§ **Exercise data**:
-- Opening Marker --

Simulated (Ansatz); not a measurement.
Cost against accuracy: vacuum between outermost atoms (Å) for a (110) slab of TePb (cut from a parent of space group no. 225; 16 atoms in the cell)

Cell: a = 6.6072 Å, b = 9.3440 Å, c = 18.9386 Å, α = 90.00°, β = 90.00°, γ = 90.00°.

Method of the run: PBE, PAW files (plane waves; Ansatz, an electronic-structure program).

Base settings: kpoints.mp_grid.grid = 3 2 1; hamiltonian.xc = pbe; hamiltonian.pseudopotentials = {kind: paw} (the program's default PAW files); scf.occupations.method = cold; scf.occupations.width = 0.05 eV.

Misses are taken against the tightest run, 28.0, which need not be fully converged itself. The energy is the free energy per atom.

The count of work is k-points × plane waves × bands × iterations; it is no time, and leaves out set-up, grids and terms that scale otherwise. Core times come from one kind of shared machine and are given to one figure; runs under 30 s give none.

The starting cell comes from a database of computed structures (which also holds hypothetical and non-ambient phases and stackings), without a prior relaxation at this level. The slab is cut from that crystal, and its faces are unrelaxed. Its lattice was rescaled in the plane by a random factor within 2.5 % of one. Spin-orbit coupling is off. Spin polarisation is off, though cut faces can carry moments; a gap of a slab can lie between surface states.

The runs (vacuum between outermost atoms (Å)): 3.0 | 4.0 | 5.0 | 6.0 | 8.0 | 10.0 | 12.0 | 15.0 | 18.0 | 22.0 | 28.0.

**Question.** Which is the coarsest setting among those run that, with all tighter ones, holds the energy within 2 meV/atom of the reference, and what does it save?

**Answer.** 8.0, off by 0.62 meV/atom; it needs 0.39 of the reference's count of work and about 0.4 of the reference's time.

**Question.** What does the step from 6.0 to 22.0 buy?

-- Closing Marker --

§ **Work instruction**:
Copy out all the records exactly.

§ **Exercise solution**:
Simulated (Ansatz); not a measurement.
Cost against accuracy: vacuum between outermost atoms (Å) for a (110) slab of TePb (cut from a parent of space group no. 225; 16 atoms in the cell)

Cell: a = 6.6072 Å, b = 9.3440 Å, c = 18.9386 Å, α = 90.00°, β = 90.00°, γ = 90.00°.

Method of the run: PBE, PAW files (plane waves; Ansatz, an electronic-structure program).

Base settings: kpoints.mp_grid.grid = 3 2 1; hamiltonian.xc = pbe; hamiltonian.pseudopotentials = {kind: paw} (the program's default PAW files); scf.occupations.method = cold; scf.occupations.width = 0.05 eV.

Misses are taken against the tightest run, 28.0, which need not be fully converged itself. The energy is the free energy per atom.

The count of work is k-points × plane waves × bands × iterations; it is no time, and leaves out set-up, grids and terms that scale otherwise. Core times come from one kind of shared machine and are given to one figure; runs under 30 s give none.

The starting cell comes from a database of computed structures (which also holds hypothetical and non-ambient phases and stackings), without a prior relaxation at this level. The slab is cut from that crystal, and its faces are unrelaxed. Its lattice was rescaled in the plane by a random factor within 2.5 % of one. Spin-orbit coupling is off. Spin polarisation is off, though cut faces can carry moments; a gap of a slab can lie between surface states.

The runs (vacuum between outermost atoms (Å)): 3.0 | 4.0 | 5.0 | 6.0 | 8.0 | 10.0 | 12.0 | 15.0 | 18.0 | 22.0 | 28.0.

**Question.** Which is the coarsest setting among those run that, with all tighter ones, holds the energy within 2 meV/atom of the reference, and what does it save?

**Answer.** 8.0, off by 0.62 meV/atom; it needs 0.39 of the reference's count of work and about 0.4 of the reference's time.

**Question.** What does the step from 6.0 to 22.0 buy?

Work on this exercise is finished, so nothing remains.